### RECORDS SUPPLIED

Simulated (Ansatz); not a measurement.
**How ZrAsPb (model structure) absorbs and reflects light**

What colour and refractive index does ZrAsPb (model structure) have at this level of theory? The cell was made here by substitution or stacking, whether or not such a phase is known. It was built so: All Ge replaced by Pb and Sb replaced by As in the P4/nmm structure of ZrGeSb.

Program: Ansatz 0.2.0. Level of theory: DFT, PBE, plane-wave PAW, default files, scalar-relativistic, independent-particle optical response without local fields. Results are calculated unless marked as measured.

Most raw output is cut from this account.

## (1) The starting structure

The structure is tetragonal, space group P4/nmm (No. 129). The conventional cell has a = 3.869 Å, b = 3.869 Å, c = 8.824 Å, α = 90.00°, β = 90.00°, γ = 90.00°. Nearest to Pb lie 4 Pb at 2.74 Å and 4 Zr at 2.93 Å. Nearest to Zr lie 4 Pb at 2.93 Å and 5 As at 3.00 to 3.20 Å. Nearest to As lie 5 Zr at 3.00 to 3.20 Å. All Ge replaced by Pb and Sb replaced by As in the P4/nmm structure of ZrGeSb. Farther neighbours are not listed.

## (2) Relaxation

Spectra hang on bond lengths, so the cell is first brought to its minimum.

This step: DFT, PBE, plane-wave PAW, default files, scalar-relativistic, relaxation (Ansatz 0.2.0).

######

[WORK ITEM]: Output each record precisely as written.

[RESPONSE BOX]:
Simulated (Ansatz); not a measurement.
**How ZrAsPb (model structure) absorbs and reflects light**

What colour and refractive index does ZrAsPb (model structure) have at this level of theory? The cell was made here by substitution or stacking, whether or not such a phase is known. It was built so: All Ge replaced by Pb and Sb replaced by As in the P4/nmm structure of ZrGeSb.

Program: Ansatz 0.2.0. Level of theory: DFT, PBE, plane-wave PAW, default files, scalar-relativistic, independent-particle optical response without local fields. Results are calculated unless marked as measured.

Most raw output is cut from this account.

## (1) The starting structure

The structure is tetragonal, space group P4/nmm (No. 129). The conventional cell has a = 3.869 Å, b = 3.869 Å, c = 8.824 Å, α = 90.00°, β = 90.00°, γ = 90.00°. Nearest to Pb lie 4 Pb at 2.74 Å and 4 Zr at 2.93 Å. Nearest to Zr lie 4 Pb at 2.93 Å and 5 As at 3.00 to 3.20 Å. Nearest to As lie 5 Zr at 3.00 to 3.20 Å. All Ge replaced by Pb and Sb replaced by As in the P4/nmm structure of ZrGeSb. Farther neighbours are not listed.

## (2) Relaxation

Spectra hang on bond lengths, so the cell is first brought to its minimum.

This step: DFT, PBE, plane-wave PAW, default files, scalar-relativistic, relaxation (Ansatz 0.2.0).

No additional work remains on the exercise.